Start of Block

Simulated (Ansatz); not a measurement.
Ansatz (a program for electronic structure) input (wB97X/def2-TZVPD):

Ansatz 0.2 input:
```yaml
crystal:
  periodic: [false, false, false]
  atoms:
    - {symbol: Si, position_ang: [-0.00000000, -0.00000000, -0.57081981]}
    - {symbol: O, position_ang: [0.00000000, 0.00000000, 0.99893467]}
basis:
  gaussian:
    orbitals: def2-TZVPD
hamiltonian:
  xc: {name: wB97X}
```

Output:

End of Block

*WORK REQUEST*.
Would you retype the records above without changing a word?

*WORKED SOLUTION*.
Simulated (Ansatz); not a measurement.
Ansatz (a program for electronic structure) input (wB97X/def2-TZVPD):

Ansatz 0.2 input:
```yaml
crystal:
  periodic: [false, false, false]
  atoms:
    - {symbol: Si, position_ang: [-0.00000000, -0.00000000, -0.57081981]}
    - {symbol: O, position_ang: [0.00000000, 0.00000000, 0.99893467]}
basis:
  gaussian:
    orbitals: def2-TZVPD
hamiltonian:
  xc: {name: wB97X}
```

Output:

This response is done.